#### [Work order]
Begin at the top of the listing below. Write each line out exactly, ending with the line that holds "CH4NO: 7 atoms, total".

#### [Extracted data]
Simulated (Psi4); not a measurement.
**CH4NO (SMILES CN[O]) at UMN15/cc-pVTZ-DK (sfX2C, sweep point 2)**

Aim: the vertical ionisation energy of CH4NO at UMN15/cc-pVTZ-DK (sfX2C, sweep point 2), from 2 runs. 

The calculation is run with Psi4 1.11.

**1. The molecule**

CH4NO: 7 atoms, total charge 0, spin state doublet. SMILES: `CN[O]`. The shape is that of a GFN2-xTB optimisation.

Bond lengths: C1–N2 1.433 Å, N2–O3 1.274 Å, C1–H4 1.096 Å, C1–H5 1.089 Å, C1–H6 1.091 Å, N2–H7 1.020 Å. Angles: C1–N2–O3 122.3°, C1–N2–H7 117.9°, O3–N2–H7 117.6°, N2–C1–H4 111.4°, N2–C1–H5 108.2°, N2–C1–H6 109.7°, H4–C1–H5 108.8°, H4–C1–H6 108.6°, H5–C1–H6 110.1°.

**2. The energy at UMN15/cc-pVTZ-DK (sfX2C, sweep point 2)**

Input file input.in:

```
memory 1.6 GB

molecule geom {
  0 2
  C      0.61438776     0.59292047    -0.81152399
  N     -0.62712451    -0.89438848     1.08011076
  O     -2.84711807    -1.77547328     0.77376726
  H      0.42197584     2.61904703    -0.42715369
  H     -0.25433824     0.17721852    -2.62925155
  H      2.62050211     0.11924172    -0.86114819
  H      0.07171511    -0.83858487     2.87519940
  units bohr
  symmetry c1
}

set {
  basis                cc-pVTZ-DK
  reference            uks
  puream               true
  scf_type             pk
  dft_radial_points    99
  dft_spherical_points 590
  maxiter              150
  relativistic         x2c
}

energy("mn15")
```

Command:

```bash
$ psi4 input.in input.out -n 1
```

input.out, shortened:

#### [Exercise solution]
Simulated (Psi4); not a measurement.
**CH4NO (SMILES CN[O]) at UMN15/cc-pVTZ-DK (sfX2C, sweep point 2)**

Aim: the vertical ionisation energy of CH4NO at UMN15/cc-pVTZ-DK (sfX2C, sweep point 2), from 2 runs. 

The calculation is run with Psi4 1.11.

**1. The molecule**

CH4NO: 7 atoms, total charge 0, spin state doublet. SMILES: `CN[O]`. The shape is that of a GFN2-xTB optimisation.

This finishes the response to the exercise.